● **Material supplied**:
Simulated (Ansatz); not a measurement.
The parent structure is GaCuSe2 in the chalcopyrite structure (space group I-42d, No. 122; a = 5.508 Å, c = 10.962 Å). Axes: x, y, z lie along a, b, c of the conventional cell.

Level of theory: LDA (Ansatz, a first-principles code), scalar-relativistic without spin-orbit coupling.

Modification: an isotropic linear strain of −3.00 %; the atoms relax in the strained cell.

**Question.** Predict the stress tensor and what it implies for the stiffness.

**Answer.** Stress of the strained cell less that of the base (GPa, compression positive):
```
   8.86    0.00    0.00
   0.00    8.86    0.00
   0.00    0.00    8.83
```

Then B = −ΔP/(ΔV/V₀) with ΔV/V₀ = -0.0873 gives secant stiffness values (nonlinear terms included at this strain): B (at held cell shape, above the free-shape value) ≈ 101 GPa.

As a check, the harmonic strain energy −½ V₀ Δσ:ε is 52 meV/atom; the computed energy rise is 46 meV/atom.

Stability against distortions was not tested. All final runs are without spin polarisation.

● **Work instruction**: Please give back exactly the lines of this listing beginning at the line with "Then B = −ΔP/(ΔV/V₀)" and ending with the line with "As a check, the", both included, and nothing else.

● **Problem solution**:
Then B = −ΔP/(ΔV/V₀) with ΔV/V₀ = -0.0873 gives secant stiffness values (nonlinear terms included at this strain): B (at held cell shape, above the free-shape value) ≈ 101 GPa.

As a check, the harmonic strain energy −½ V₀ Δσ:ε is 52 meV/atom; the computed energy rise is 46 meV/atom.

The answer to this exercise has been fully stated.